* WORK TASK *
From the line that contains "6.91 | 0.82 |" through the line that contains "The workflow started", output every line of the listing below exactly and leave out all the rest.

┌─ DATA UNDER STUDY

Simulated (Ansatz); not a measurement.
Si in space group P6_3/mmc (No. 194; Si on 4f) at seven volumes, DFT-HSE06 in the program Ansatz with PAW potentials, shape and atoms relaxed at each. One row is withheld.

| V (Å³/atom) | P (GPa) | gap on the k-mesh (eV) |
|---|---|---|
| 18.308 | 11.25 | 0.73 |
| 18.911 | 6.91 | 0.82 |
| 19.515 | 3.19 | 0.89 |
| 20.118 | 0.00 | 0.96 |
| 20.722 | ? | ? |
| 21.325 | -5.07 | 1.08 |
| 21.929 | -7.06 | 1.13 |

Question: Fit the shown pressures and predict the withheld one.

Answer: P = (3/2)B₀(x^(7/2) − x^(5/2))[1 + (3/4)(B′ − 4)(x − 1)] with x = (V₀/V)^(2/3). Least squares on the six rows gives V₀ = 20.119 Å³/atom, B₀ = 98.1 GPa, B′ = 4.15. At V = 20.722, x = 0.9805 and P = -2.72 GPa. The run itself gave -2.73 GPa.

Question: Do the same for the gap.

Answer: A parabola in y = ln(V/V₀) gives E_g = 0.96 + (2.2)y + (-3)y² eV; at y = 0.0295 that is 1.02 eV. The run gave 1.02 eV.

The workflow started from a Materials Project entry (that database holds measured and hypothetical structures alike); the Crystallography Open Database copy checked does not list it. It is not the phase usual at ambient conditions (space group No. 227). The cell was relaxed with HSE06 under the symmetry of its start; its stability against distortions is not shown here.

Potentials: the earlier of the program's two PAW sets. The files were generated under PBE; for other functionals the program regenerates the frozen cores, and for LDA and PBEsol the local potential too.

└─

* TASK RESPONSE *
| 18.911 | 6.91 | 0.82 |
| 19.515 | 3.19 | 0.89 |
| 20.118 | 0.00 | 0.96 |
| 20.722 | ? | ? |
| 21.325 | -5.07 | 1.08 |
| 21.929 | -7.06 | 1.13 |

Question: Fit the shown pressures and predict the withheld one.

Answer: P = (3/2)B₀(x^(7/2) − x^(5/2))[1 + (3/4)(B′ − 4)(x − 1)] with x = (V₀/V)^(2/3). Least squares on the six rows gives V₀ = 20.119 Å³/atom, B₀ = 98.1 GPa, B′ = 4.15. At V = 20.722, x = 0.9805 and P = -2.72 GPa. The run itself gave -2.73 GPa.

Question: Do the same for the gap.

Answer: A parabola in y = ln(V/V₀) gives E_g = 0.96 + (2.2)y + (-3)y² eV; at y = 0.0295 that is 1.02 eV. The run gave 1.02 eV.

The workflow started from a Materials Project entry (that database holds measured and hypothetical structures alike); the Crystallography Open Database copy checked does not list it. It is not the phase usual at ambient conditions (space group No. 227). The cell was relaxed with HSE06 under the symmetry of its start; its stability against distortions is not shown here.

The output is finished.